────

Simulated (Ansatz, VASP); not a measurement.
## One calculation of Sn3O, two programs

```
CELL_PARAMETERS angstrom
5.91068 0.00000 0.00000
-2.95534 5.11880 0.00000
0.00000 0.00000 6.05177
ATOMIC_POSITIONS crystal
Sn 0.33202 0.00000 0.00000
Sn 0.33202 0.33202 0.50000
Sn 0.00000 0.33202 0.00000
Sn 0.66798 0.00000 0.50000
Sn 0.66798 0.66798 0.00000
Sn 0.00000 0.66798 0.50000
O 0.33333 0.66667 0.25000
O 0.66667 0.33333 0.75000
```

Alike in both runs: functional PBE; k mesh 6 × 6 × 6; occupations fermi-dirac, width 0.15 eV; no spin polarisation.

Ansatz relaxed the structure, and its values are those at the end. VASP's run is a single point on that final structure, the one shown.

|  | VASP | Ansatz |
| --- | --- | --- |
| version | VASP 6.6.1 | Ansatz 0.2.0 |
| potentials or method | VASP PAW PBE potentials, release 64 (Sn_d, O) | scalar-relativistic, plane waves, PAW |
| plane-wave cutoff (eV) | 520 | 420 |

────

* [Work task] Exactly as written, repeat each line from the beginning of the data above to the line containing "Alike in both", inclusive.

* [Answer section]
Simulated (Ansatz, VASP); not a measurement.
## One calculation of Sn3O, two programs

```
CELL_PARAMETERS angstrom
5.91068 0.00000 0.00000
-2.95534 5.11880 0.00000
0.00000 0.00000 6.05177
ATOMIC_POSITIONS crystal
Sn 0.33202 0.00000 0.00000
Sn 0.33202 0.33202 0.50000
Sn 0.00000 0.33202 0.00000
Sn 0.66798 0.00000 0.50000
Sn 0.66798 0.66798 0.00000
Sn 0.00000 0.66798 0.50000
O 0.33333 0.66667 0.25000
O 0.66667 0.33333 0.75000
```

Alike in both runs: functional PBE; k mesh 6 × 6 × 6; occupations fermi-dirac, width 0.15 eV; no spin polarisation.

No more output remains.